DATA LISTING:
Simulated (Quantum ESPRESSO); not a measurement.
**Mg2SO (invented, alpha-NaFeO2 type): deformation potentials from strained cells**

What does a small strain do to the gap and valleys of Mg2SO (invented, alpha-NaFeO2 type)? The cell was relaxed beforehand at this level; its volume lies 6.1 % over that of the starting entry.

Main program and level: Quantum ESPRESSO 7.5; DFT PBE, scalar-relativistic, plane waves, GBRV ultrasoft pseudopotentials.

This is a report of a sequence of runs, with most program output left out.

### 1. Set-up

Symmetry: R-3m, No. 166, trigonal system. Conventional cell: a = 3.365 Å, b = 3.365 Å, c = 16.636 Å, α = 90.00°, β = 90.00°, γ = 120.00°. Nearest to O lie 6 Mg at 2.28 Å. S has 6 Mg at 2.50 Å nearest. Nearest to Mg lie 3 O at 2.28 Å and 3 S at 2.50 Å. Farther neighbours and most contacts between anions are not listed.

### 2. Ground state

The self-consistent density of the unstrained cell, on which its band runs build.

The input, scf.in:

EXERCISE:
Restate the data verbatim through the "### 2. Ground state" line.

PROBLEM SOLUTION:
Simulated (Quantum ESPRESSO); not a measurement.
**Mg2SO (invented, alpha-NaFeO2 type): deformation potentials from strained cells**

What does a small strain do to the gap and valleys of Mg2SO (invented, alpha-NaFeO2 type)? The cell was relaxed beforehand at this level; its volume lies 6.1 % over that of the starting entry.

Main program and level: Quantum ESPRESSO 7.5; DFT PBE, scalar-relativistic, plane waves, GBRV ultrasoft pseudopotentials.

This is a report of a sequence of runs, with most program output left out.

### 1. Set-up

Symmetry: R-3m, No. 166, trigonal system. Conventional cell: a = 3.365 Å, b = 3.365 Å, c = 16.636 Å, α = 90.00°, β = 90.00°, γ = 120.00°. Nearest to O lie 6 Mg at 2.28 Å. S has 6 Mg at 2.50 Å nearest. Nearest to Mg lie 3 O at 2.28 Å and 3 S at 2.50 Å. Farther neighbours and most contacts between anions are not listed.

### 2. Ground state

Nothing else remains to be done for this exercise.